▶ [Work instruction]:
Starting with the line that contains "Sn1 | 0.14 |" and stopping after the line that contains "H7 | 0.14 |", copy the entries below exactly. Include nothing else.

▶ [Data extract]:
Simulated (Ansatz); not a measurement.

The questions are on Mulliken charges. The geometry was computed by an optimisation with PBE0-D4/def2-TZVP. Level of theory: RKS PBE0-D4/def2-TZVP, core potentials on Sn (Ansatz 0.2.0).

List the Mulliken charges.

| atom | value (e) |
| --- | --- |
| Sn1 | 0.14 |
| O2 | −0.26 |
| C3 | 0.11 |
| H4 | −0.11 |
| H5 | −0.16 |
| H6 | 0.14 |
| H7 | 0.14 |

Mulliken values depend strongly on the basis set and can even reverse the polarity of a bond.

▶ [Worked solution]:
| Sn1 | 0.14 |
| O2 | −0.26 |
| C3 | 0.11 |
| H4 | −0.11 |
| H5 | −0.16 |
| H6 | 0.14 |
| H7 | 0.14 |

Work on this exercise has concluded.